◆ Assignment
Please print the records below exactly as they are.

◆ Dataset entries
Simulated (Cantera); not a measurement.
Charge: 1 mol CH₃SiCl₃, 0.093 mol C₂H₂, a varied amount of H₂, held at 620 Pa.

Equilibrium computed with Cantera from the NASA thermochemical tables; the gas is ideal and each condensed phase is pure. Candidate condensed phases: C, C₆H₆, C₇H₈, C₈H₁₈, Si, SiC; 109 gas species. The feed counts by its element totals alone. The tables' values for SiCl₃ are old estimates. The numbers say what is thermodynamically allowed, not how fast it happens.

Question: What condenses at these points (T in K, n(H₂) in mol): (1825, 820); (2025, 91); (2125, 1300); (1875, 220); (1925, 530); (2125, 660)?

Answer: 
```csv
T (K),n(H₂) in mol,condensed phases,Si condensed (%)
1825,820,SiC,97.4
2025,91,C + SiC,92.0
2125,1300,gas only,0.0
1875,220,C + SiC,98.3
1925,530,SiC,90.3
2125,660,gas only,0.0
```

◆ Exercise answer
Simulated (Cantera); not a measurement.
Charge: 1 mol CH₃SiCl₃, 0.093 mol C₂H₂, a varied amount of H₂, held at 620 Pa.

Equilibrium computed with Cantera from the NASA thermochemical tables; the gas is ideal and each condensed phase is pure. Candidate condensed phases: C, C₆H₆, C₇H₈, C₈H₁₈, Si, SiC; 109 gas species. The feed counts by its element totals alone. The tables' values for SiCl₃ are old estimates. The numbers say what is thermodynamically allowed, not how fast it happens.

Question: What condenses at these points (T in K, n(H₂) in mol): (1825, 820); (2025, 91); (2125, 1300); (1875, 220); (1925, 530); (2125, 660)?

Answer: 
```csv
T (K),n(H₂) in mol,condensed phases,Si condensed (%)
1825,820,SiC,97.4
2025,91,C + SiC,92.0
2125,1300,gas only,0.0
1875,220,C + SiC,98.3
1925,530,SiC,90.3
2125,660,gas only,0.0
```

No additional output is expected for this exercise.